▸ SOURCE DATA
_____
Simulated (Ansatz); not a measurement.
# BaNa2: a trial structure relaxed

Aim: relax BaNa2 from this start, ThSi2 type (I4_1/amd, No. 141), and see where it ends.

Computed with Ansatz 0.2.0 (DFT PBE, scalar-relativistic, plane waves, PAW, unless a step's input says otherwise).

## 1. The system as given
_____

▸ WORK REQUEST
Each entry is to be retyped exactly as it appears.

▸ RESPONSE
Simulated (Ansatz); not a measurement.
# BaNa2: a trial structure relaxed

Aim: relax BaNa2 from this start, ThSi2 type (I4_1/amd, No. 141), and see where it ends.

Computed with Ansatz 0.2.0 (DFT PBE, scalar-relativistic, plane waves, PAW, unless a step's input says otherwise).

## 1. The system as given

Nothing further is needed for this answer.